> _Task item_: Below is a set of records; restate each one word for word.

> _Exercise data_:
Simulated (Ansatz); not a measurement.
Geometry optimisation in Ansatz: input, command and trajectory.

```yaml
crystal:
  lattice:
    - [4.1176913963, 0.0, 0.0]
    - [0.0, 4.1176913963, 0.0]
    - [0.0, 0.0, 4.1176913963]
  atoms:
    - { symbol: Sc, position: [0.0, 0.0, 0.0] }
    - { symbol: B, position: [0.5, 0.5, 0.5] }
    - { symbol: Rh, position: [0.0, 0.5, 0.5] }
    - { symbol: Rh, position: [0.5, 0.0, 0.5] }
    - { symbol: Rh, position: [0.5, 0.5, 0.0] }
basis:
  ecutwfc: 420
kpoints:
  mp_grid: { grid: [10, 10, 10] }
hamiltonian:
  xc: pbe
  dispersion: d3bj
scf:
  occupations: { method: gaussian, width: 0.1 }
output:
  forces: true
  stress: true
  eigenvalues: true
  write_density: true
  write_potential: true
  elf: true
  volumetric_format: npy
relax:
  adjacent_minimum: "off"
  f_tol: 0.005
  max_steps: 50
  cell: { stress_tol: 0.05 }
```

> _Task response_:
Simulated (Ansatz); not a measurement.
Geometry optimisation in Ansatz: input, command and trajectory.

```yaml
crystal:
  lattice:
    - [4.1176913963, 0.0, 0.0]
    - [0.0, 4.1176913963, 0.0]
    - [0.0, 0.0, 4.1176913963]
  atoms:
    - { symbol: Sc, position: [0.0, 0.0, 0.0] }
    - { symbol: B, position: [0.5, 0.5, 0.5] }
    - { symbol: Rh, position: [0.0, 0.5, 0.5] }
    - { symbol: Rh, position: [0.5, 0.0, 0.5] }
    - { symbol: Rh, position: [0.5, 0.5, 0.0] }
basis:
  ecutwfc: 420
kpoints:
  mp_grid: { grid: [10, 10, 10] }
hamiltonian:
  xc: pbe
  dispersion: d3bj
scf:
  occupations: { method: gaussian, width: 0.1 }
output:
  forces: true
  stress: true
  eigenvalues: true
  write_density: true
  write_potential: true
  elf: true
  volumetric_format: npy
relax:
  adjacent_minimum: "off"
  f_tol: 0.005
  max_steps: 50
  cell: { stress_tol: 0.05 }
```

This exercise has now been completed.